:::::
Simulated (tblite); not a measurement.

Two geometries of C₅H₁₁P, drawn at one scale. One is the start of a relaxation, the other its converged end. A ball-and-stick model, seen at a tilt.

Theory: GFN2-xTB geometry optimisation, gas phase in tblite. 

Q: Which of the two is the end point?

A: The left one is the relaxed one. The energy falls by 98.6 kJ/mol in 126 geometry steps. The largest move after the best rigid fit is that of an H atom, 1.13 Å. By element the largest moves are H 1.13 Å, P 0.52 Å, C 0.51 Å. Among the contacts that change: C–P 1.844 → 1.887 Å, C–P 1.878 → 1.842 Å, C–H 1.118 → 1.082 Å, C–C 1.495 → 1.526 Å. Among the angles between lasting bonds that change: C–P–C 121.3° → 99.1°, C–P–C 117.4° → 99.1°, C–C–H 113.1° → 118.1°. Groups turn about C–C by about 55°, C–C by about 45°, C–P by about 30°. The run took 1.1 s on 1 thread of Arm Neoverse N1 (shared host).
:::::

ASSIGNMENT: In the material above, find the line containing "Theory: GFN2-xTB geometry" and the line containing "Q: Which of the two is the end point?", then write out exactly those two lines and every line between them, and nothing more.

REPLY:
Theory: GFN2-xTB geometry optimisation, gas phase in tblite. 

Q: Which of the two is the end point?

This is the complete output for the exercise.